-- EXTRACTED MATERIAL --
=======

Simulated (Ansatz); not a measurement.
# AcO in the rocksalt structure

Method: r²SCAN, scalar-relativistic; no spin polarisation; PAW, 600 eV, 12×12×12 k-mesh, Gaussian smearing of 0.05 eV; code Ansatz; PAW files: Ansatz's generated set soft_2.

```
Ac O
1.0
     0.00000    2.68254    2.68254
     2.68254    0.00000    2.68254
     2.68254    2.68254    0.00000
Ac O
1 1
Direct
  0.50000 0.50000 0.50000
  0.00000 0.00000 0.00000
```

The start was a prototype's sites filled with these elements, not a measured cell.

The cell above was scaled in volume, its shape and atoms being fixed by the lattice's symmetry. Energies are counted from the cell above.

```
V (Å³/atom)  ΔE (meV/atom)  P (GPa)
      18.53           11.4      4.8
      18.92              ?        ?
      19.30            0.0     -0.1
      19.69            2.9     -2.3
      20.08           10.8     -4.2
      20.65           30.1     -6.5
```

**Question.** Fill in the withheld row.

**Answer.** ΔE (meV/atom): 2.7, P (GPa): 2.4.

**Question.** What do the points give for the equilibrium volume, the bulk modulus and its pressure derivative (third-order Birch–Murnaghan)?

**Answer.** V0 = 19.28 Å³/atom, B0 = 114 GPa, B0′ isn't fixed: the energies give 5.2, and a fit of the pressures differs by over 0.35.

=======

-- WORK TASK --
Nothing may be dropped or altered; repeat every record in full.

-- EXERCISE SOLUTION --
Simulated (Ansatz); not a measurement.
# AcO in the rocksalt structure

Method: r²SCAN, scalar-relativistic; no spin polarisation; PAW, 600 eV, 12×12×12 k-mesh, Gaussian smearing of 0.05 eV; code Ansatz; PAW files: Ansatz's generated set soft_2.

```
Ac O
1.0
     0.00000    2.68254    2.68254
     2.68254    0.00000    2.68254
     2.68254    2.68254    0.00000
Ac O
1 1
Direct
  0.50000 0.50000 0.50000
  0.00000 0.00000 0.00000
```

The start was a prototype's sites filled with these elements, not a measured cell.

The cell above was scaled in volume, its shape and atoms being fixed by the lattice's symmetry. Energies are counted from the cell above.

```
V (Å³/atom)  ΔE (meV/atom)  P (GPa)
      18.53           11.4      4.8
      18.92              ?        ?
      19.30            0.0     -0.1
      19.69            2.9     -2.3
      20.08           10.8     -4.2
      20.65           30.1     -6.5
```

**Question.** Fill in the withheld row.

**Answer.** ΔE (meV/atom): 2.7, P (GPa): 2.4.

**Question.** What do the points give for the equilibrium volume, the bulk modulus and its pressure derivative (third-order Birch–Murnaghan)?

**Answer.** V0 = 19.28 Å³/atom, B0 = 114 GPa, B0′ isn't fixed: the energies give 5.2, and a fit of the pressures differs by over 0.35.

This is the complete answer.